─── MATERIAL PROVIDED ───

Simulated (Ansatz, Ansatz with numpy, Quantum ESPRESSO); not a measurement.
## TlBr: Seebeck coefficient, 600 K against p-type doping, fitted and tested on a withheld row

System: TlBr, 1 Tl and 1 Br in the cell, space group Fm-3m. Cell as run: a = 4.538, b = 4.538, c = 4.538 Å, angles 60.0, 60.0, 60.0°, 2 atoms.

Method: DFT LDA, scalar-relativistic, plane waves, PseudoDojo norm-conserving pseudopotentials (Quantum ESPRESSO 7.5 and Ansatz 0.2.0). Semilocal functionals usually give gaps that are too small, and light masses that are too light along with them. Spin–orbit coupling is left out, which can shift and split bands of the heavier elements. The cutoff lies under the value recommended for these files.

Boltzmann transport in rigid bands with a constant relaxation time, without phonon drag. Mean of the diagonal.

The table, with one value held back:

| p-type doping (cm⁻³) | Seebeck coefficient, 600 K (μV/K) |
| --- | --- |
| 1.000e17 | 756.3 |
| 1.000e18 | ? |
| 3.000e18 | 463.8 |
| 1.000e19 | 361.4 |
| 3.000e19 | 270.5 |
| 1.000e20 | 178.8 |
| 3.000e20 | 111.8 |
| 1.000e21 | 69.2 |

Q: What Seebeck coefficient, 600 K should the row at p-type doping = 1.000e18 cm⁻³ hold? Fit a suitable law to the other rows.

───

- WORK ITEM: Return the whole listing, keeping each word as it stands.

- RESULT:
Simulated (Ansatz, Ansatz with numpy, Quantum ESPRESSO); not a measurement.
## TlBr: Seebeck coefficient, 600 K against p-type doping, fitted and tested on a withheld row

System: TlBr, 1 Tl and 1 Br in the cell, space group Fm-3m. Cell as run: a = 4.538, b = 4.538, c = 4.538 Å, angles 60.0, 60.0, 60.0°, 2 atoms.

Method: DFT LDA, scalar-relativistic, plane waves, PseudoDojo norm-conserving pseudopotentials (Quantum ESPRESSO 7.5 and Ansatz 0.2.0). Semilocal functionals usually give gaps that are too small, and light masses that are too light along with them. Spin–orbit coupling is left out, which can shift and split bands of the heavier elements. The cutoff lies under the value recommended for these files.

Boltzmann transport in rigid bands with a constant relaxation time, without phonon drag. Mean of the diagonal.

The table, with one value held back:

| p-type doping (cm⁻³) | Seebeck coefficient, 600 K (μV/K) |
| --- | --- |
| 1.000e17 | 756.3 |
| 1.000e18 | ? |
| 3.000e18 | 463.8 |
| 1.000e19 | 361.4 |
| 3.000e19 | 270.5 |
| 1.000e20 | 178.8 |
| 3.000e20 | 111.8 |
| 1.000e21 | 69.2 |

Q: What Seebeck coefficient, 600 K should the row at p-type doping = 1.000e18 cm⁻³ hold? Fit a suitable law to the other rows.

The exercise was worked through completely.